■ Activity:
Print the data that follows exactly as it stands, from its first line through the line containing "- Grid for exact exchange (PRECFOCK): Normal", and stop there.

■ Material provided:
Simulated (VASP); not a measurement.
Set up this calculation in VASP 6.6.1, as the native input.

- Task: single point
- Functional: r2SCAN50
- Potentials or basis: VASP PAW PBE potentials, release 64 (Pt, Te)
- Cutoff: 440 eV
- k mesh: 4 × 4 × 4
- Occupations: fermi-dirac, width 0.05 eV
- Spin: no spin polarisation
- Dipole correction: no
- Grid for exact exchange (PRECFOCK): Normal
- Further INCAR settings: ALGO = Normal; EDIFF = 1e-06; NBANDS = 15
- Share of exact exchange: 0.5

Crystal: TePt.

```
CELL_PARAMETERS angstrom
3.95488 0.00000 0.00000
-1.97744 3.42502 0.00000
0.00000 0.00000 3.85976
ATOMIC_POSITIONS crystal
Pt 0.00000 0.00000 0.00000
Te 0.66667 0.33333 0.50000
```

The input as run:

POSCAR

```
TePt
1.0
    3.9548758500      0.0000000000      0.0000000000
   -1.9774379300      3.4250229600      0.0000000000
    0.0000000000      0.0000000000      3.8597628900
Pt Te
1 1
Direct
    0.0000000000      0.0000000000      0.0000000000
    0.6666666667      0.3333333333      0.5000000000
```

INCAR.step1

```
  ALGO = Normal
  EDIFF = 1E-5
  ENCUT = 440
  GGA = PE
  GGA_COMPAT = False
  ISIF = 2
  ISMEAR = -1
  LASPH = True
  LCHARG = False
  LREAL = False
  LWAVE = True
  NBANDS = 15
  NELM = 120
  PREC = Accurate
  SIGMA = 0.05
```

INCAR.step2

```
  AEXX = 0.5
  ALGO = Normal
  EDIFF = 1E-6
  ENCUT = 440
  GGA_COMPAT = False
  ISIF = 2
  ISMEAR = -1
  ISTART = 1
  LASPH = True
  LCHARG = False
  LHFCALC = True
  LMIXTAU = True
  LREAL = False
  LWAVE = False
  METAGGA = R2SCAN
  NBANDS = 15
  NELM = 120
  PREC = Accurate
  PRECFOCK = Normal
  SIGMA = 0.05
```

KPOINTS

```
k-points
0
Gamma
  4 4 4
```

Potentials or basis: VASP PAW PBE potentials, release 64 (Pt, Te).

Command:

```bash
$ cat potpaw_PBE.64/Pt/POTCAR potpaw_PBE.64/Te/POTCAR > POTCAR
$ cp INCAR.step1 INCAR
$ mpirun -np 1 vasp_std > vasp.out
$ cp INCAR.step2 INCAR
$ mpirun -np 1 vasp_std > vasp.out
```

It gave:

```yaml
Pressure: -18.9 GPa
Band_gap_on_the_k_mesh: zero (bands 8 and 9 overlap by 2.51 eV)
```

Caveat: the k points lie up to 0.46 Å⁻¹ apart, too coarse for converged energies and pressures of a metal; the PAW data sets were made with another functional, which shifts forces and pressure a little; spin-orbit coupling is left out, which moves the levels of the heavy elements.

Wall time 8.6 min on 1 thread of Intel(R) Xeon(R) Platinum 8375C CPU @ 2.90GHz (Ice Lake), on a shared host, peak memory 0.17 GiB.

■ Task response:
Simulated (VASP); not a measurement.
Set up this calculation in VASP 6.6.1, as the native input.

- Task: single point
- Functional: r2SCAN50
- Potentials or basis: VASP PAW PBE potentials, release 64 (Pt, Te)
- Cutoff: 440 eV
- k mesh: 4 × 4 × 4
- Occupations: fermi-dirac, width 0.05 eV
- Spin: no spin polarisation
- Dipole correction: no
- Grid for exact exchange (PRECFOCK): Normal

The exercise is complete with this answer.